▶ [ACTIVITY]: Your task is to copy every line of this material exactly.

# # # # # # #

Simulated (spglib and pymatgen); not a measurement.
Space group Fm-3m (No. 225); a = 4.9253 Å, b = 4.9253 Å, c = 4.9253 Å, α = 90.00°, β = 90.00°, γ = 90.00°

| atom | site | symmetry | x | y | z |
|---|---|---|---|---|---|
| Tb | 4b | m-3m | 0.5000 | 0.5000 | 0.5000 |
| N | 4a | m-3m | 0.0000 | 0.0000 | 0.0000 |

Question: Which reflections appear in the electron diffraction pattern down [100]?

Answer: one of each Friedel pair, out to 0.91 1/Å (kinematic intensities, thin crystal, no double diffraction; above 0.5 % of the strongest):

# # # # # # #

▶ [ANSWER SECTION]:
Simulated (spglib and pymatgen); not a measurement.
Space group Fm-3m (No. 225); a = 4.9253 Å, b = 4.9253 Å, c = 4.9253 Å, α = 90.00°, β = 90.00°, γ = 90.00°

| atom | site | symmetry | x | y | z |
|---|---|---|---|---|---|
| Tb | 4b | m-3m | 0.5000 | 0.5000 | 0.5000 |
| N | 4a | m-3m | 0.0000 | 0.0000 | 0.0000 |

Question: Which reflections appear in the electron diffraction pattern down [100]?

Answer: one of each Friedel pair, out to 0.91 1/Å (kinematic intensities, thin crystal, no double diffraction; above 0.5 % of the strongest):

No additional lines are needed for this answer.